▶ [Requirement]:
Lines from the beginning of the data below through the one containing "Bond lengths: B1–O2" are to be printed exactly as they appear.

*** Opening Dataset ***

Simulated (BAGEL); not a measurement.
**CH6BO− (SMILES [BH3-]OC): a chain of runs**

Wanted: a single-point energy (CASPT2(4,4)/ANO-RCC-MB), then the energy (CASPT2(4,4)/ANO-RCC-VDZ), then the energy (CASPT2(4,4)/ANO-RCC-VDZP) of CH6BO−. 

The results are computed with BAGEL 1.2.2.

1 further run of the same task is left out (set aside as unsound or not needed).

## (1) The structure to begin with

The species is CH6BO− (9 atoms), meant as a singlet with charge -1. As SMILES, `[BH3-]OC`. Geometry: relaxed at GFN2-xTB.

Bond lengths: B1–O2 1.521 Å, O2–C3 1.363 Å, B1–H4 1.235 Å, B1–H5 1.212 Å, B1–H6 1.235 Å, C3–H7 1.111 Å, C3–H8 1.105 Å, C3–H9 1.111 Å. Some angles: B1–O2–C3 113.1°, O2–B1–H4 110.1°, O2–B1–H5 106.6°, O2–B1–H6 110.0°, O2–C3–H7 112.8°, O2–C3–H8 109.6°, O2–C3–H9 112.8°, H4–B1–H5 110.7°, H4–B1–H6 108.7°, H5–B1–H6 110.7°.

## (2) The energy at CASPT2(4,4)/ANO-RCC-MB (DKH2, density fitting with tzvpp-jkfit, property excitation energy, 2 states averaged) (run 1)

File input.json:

*** Closing Dataset ***

▶ [Response area]:
Simulated (BAGEL); not a measurement.
**CH6BO− (SMILES [BH3-]OC): a chain of runs**

Wanted: a single-point energy (CASPT2(4,4)/ANO-RCC-MB), then the energy (CASPT2(4,4)/ANO-RCC-VDZ), then the energy (CASPT2(4,4)/ANO-RCC-VDZP) of CH6BO−. 

The results are computed with BAGEL 1.2.2.

1 further run of the same task is left out (set aside as unsound or not needed).

## (1) The structure to begin with

The species is CH6BO− (9 atoms), meant as a singlet with charge -1. As SMILES, `[BH3-]OC`. Geometry: relaxed at GFN2-xTB.

Bond lengths: B1–O2 1.521 Å, O2–C3 1.363 Å, B1–H4 1.235 Å, B1–H5 1.212 Å, B1–H6 1.235 Å, C3–H7 1.111 Å, C3–H8 1.105 Å, C3–H9 1.111 Å. Some angles: B1–O2–C3 113.1°, O2–B1–H4 110.1°, O2–B1–H5 106.6°, O2–B1–H6 110.0°, O2–C3–H7 112.8°, O2–C3–H8 109.6°, O2–C3–H9 112.8°, H4–B1–H5 110.7°, H4–B1–H6 108.7°, H5–B1–H6 110.7°.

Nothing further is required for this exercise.